Work request: Give back exactly the stretch of data below from the line holding "A database entry" through the line holding "Its volume is", both ends included, and leave the remaining lines out.

..............................

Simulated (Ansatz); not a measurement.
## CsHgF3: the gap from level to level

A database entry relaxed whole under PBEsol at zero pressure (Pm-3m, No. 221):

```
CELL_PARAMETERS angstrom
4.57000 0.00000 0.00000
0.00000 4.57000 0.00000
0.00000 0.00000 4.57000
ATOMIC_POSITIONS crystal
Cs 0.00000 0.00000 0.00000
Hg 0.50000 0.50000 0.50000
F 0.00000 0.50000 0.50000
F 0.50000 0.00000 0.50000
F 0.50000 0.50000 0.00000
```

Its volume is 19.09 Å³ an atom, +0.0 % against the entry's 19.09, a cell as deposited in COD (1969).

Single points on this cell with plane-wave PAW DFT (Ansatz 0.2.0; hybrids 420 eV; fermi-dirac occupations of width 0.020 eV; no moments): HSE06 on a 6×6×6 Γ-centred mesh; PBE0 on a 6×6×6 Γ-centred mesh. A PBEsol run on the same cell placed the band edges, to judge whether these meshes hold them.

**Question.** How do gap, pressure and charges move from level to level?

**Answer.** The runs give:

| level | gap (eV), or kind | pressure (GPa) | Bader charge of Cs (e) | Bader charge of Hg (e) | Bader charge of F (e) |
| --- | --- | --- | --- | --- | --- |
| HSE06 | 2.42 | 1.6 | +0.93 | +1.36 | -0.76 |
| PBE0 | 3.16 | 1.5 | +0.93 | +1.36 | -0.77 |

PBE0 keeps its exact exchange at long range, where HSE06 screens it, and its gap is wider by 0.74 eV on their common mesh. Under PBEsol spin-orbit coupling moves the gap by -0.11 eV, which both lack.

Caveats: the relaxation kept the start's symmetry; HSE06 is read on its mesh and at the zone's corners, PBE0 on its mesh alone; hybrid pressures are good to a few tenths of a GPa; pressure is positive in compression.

..............................

Solution:
A database entry relaxed whole under PBEsol at zero pressure (Pm-3m, No. 221):

```
CELL_PARAMETERS angstrom
4.57000 0.00000 0.00000
0.00000 4.57000 0.00000
0.00000 0.00000 4.57000
ATOMIC_POSITIONS crystal
Cs 0.00000 0.00000 0.00000
Hg 0.50000 0.50000 0.50000
F 0.00000 0.50000 0.50000
F 0.50000 0.00000 0.50000
F 0.50000 0.50000 0.00000
```

Its volume is 19.09 Å³ an atom, +0.0 % against the entry's 19.09, a cell as deposited in COD (1969).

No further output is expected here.